# REQUIREMENT
Stop after the line containing "V_zz is the": print each line exactly from the first line of the listing up to that point.

Segment Start: DATA EXTRACTS
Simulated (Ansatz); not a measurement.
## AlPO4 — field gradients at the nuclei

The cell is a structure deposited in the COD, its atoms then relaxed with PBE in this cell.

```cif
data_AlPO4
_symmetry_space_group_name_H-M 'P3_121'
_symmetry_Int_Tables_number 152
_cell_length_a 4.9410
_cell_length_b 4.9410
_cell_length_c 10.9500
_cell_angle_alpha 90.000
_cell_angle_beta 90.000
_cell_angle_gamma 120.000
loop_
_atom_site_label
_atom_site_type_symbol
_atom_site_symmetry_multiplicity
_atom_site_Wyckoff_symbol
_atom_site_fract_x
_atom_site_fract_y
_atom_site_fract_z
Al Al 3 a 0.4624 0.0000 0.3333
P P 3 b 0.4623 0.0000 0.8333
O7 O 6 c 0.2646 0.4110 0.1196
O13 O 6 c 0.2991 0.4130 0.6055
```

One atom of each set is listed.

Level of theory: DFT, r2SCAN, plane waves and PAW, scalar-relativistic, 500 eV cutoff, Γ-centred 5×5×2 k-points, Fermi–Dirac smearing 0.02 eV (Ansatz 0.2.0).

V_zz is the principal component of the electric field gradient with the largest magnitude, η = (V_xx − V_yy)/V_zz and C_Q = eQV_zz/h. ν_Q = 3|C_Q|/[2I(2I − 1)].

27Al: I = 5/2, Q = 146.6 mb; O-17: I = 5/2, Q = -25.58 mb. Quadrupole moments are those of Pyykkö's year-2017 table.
Segment End: DATA EXTRACTS

# TASK ANSWER
Simulated (Ansatz); not a measurement.
## AlPO4 — field gradients at the nuclei

The cell is a structure deposited in the COD, its atoms then relaxed with PBE in this cell.

```cif
data_AlPO4
_symmetry_space_group_name_H-M 'P3_121'
_symmetry_Int_Tables_number 152
_cell_length_a 4.9410
_cell_length_b 4.9410
_cell_length_c 10.9500
_cell_angle_alpha 90.000
_cell_angle_beta 90.000
_cell_angle_gamma 120.000
loop_
_atom_site_label
_atom_site_type_symbol
_atom_site_symmetry_multiplicity
_atom_site_Wyckoff_symbol
_atom_site_fract_x
_atom_site_fract_y
_atom_site_fract_z
Al Al 3 a 0.4624 0.0000 0.3333
P P 3 b 0.4623 0.0000 0.8333
O7 O 6 c 0.2646 0.4110 0.1196
O13 O 6 c 0.2991 0.4130 0.6055
```

One atom of each set is listed.

Level of theory: DFT, r2SCAN, plane waves and PAW, scalar-relativistic, 500 eV cutoff, Γ-centred 5×5×2 k-points, Fermi–Dirac smearing 0.02 eV (Ansatz 0.2.0).

V_zz is the principal component of the electric field gradient with the largest magnitude, η = (V_xx − V_yy)/V_zz and C_Q = eQV_zz/h. ν_Q = 3|C_Q|/[2I(2I − 1)].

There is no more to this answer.